- Assigned task: Return the lines below exactly as they appear, please, starting with the first and ending with the one that contains "## Does relaxation".

- Material provided:
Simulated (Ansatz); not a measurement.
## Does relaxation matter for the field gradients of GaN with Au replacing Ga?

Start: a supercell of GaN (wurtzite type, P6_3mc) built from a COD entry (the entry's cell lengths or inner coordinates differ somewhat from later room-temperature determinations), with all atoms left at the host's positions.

- Task result:
Simulated (Ansatz); not a measurement.
## Does relaxation matter for the field gradients of GaN with Au replacing Ga?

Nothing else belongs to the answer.